SUPPLIED DATA:
■ ■ ■

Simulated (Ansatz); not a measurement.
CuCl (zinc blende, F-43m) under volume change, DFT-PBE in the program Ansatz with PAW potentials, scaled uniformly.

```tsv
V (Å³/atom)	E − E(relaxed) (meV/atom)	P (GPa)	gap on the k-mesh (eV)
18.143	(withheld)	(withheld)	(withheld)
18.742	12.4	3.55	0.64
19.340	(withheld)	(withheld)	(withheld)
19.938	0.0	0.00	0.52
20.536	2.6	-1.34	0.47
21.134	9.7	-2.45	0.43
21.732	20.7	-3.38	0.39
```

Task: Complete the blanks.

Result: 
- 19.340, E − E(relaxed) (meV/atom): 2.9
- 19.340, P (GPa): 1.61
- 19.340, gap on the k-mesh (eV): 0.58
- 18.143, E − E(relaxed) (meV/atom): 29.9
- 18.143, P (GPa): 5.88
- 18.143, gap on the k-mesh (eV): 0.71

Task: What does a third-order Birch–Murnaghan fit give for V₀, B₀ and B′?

■ ■ ■

Reproduce the full listing above, character for character.

RESULT:
Simulated (Ansatz); not a measurement.
CuCl (zinc blende, F-43m) under volume change, DFT-PBE in the program Ansatz with PAW potentials, scaled uniformly.

```tsv
V (Å³/atom)	E − E(relaxed) (meV/atom)	P (GPa)	gap on the k-mesh (eV)
18.143	(withheld)	(withheld)	(withheld)
18.742	12.4	3.55	0.64
19.340	(withheld)	(withheld)	(withheld)
19.938	0.0	0.00	0.52
20.536	2.6	-1.34	0.47
21.134	9.7	-2.45	0.43
21.732	20.7	-3.38	0.39
```

Task: Complete the blanks.

Result: 
- 19.340, E − E(relaxed) (meV/atom): 2.9
- 19.340, P (GPa): 1.61
- 19.340, gap on the k-mesh (eV): 0.58
- 18.143, E − E(relaxed) (meV/atom): 29.9
- 18.143, P (GPa): 5.88
- 18.143, gap on the k-mesh (eV): 0.71

Task: What does a third-order Birch–Murnaghan fit give for V₀, B₀ and B′?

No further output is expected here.